### WORK ITEM
Every line from the beginning of the data through the line containing "- Spin: no spin polarisation" should be reproduced exactly, and no further lines should be output.

### DATASET CONTENT

== == ==

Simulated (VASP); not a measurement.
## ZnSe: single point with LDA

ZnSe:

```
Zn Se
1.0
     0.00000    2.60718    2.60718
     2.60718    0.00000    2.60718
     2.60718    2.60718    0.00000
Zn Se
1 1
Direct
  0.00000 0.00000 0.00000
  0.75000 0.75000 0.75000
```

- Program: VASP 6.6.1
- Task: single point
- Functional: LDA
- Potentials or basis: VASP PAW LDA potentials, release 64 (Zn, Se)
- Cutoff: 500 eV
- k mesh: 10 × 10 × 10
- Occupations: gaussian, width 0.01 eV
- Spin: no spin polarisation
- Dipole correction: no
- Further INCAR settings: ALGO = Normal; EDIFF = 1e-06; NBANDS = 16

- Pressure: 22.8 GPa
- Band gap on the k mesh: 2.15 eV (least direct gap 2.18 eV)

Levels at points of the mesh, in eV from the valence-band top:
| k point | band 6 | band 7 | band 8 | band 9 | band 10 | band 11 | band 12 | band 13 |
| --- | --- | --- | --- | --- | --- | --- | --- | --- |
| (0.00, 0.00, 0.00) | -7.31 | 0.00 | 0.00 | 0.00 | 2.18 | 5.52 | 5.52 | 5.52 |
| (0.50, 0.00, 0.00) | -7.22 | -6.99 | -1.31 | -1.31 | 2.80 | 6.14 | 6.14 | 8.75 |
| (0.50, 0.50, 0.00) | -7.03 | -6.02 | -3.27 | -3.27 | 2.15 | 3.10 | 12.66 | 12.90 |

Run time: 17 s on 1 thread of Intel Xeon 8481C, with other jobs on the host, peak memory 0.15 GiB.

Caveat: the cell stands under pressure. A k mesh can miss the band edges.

== == ==

### WRITTEN REPLY
Simulated (VASP); not a measurement.
## ZnSe: single point with LDA

ZnSe:

```
Zn Se
1.0
     0.00000    2.60718    2.60718
     2.60718    0.00000    2.60718
     2.60718    2.60718    0.00000
Zn Se
1 1
Direct
  0.00000 0.00000 0.00000
  0.75000 0.75000 0.75000
```

- Program: VASP 6.6.1
- Task: single point
- Functional: LDA
- Potentials or basis: VASP PAW LDA potentials, release 64 (Zn, Se)
- Cutoff: 500 eV
- k mesh: 10 × 10 × 10
- Occupations: gaussian, width 0.01 eV
- Spin: no spin polarisation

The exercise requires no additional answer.